_EXTRACTED INFORMATION_
--------------------------------
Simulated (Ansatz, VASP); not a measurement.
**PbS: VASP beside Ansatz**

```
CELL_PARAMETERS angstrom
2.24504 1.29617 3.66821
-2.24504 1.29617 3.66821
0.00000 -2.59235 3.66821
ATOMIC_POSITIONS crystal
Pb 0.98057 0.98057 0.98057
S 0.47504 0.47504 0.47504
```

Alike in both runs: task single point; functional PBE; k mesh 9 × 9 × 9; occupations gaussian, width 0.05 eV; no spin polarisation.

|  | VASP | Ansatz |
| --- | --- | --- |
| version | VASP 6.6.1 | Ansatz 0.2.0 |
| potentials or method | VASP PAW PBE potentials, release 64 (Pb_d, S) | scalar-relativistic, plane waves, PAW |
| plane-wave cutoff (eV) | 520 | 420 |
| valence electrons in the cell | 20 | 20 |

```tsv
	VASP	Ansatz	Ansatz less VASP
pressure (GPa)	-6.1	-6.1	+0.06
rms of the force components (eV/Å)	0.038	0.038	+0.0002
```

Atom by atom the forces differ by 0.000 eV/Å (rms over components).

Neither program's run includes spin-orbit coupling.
--------------------------------

_ACTIVITY_
The entire listing is to be retyped exactly.

_EXERCISE RESULT_
Simulated (Ansatz, VASP); not a measurement.
**PbS: VASP beside Ansatz**

```
CELL_PARAMETERS angstrom
2.24504 1.29617 3.66821
-2.24504 1.29617 3.66821
0.00000 -2.59235 3.66821
ATOMIC_POSITIONS crystal
Pb 0.98057 0.98057 0.98057
S 0.47504 0.47504 0.47504
```

Alike in both runs: task single point; functional PBE; k mesh 9 × 9 × 9; occupations gaussian, width 0.05 eV; no spin polarisation.

|  | VASP | Ansatz |
| --- | --- | --- |
| version | VASP 6.6.1 | Ansatz 0.2.0 |
| potentials or method | VASP PAW PBE potentials, release 64 (Pb_d, S) | scalar-relativistic, plane waves, PAW |
| plane-wave cutoff (eV) | 520 | 420 |
| valence electrons in the cell | 20 | 20 |

```tsv
	VASP	Ansatz	Ansatz less VASP
pressure (GPa)	-6.1	-6.1	+0.06
rms of the force components (eV/Å)	0.038	0.038	+0.0002
```

Atom by atom the forces differ by 0.000 eV/Å (rms over components).

Neither program's run includes spin-orbit coupling.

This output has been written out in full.